**PROVIDED RECORDS**
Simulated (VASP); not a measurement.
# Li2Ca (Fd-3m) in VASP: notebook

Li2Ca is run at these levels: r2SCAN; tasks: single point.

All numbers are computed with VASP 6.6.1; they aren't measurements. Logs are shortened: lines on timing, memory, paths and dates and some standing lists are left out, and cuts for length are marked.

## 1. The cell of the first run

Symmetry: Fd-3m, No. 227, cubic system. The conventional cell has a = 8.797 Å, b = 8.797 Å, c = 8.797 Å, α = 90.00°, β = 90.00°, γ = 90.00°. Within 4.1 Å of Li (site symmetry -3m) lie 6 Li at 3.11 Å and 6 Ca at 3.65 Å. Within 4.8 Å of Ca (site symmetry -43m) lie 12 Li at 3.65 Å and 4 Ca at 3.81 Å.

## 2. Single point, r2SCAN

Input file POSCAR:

**ASSIGNED TASK**
Your task is to restate every record word for word.

**YOUR SOLUTION**
Simulated (VASP); not a measurement.
# Li2Ca (Fd-3m) in VASP: notebook

Li2Ca is run at these levels: r2SCAN; tasks: single point.

All numbers are computed with VASP 6.6.1; they aren't measurements. Logs are shortened: lines on timing, memory, paths and dates and some standing lists are left out, and cuts for length are marked.

## 1. The cell of the first run

Symmetry: Fd-3m, No. 227, cubic system. The conventional cell has a = 8.797 Å, b = 8.797 Å, c = 8.797 Å, α = 90.00°, β = 90.00°, γ = 90.00°. Within 4.1 Å of Li (site symmetry -3m) lie 6 Li at 3.11 Å and 6 Ca at 3.65 Å. Within 4.8 Å of Ca (site symmetry -43m) lie 12 Li at 3.65 Å and 4 Ca at 3.81 Å.

## 2. Single point, r2SCAN

Input file POSCAR:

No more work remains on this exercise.